● **EXERCISE**: Retype each line exactly as it stands, beginning at the first line of the material and finishing with the line that contains "Symmetry: Fm-3m, No.".

++++ INPUT DATA ++++

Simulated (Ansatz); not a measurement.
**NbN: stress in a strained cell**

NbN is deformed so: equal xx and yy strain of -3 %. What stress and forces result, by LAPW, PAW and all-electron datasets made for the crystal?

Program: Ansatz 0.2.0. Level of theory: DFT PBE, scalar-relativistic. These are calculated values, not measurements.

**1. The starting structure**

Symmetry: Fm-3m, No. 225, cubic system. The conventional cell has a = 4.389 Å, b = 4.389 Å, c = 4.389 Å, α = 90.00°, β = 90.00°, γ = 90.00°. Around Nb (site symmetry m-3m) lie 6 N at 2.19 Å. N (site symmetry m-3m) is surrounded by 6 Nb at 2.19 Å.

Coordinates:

++++

● **WORKED SOLUTION**:
Simulated (Ansatz); not a measurement.
**NbN: stress in a strained cell**

NbN is deformed so: equal xx and yy strain of -3 %. What stress and forces result, by LAPW, PAW and all-electron datasets made for the crystal?

Program: Ansatz 0.2.0. Level of theory: DFT PBE, scalar-relativistic. These are calculated values, not measurements.

**1. The starting structure**

Symmetry: Fm-3m, No. 225, cubic system. The conventional cell has a = 4.389 Å, b = 4.389 Å, c = 4.389 Å, α = 90.00°, β = 90.00°, γ = 90.00°. Around Nb (site symmetry m-3m) lie 6 N at 2.19 Å. N (site symmetry m-3m) is surrounded by 6 Nb at 2.19 Å.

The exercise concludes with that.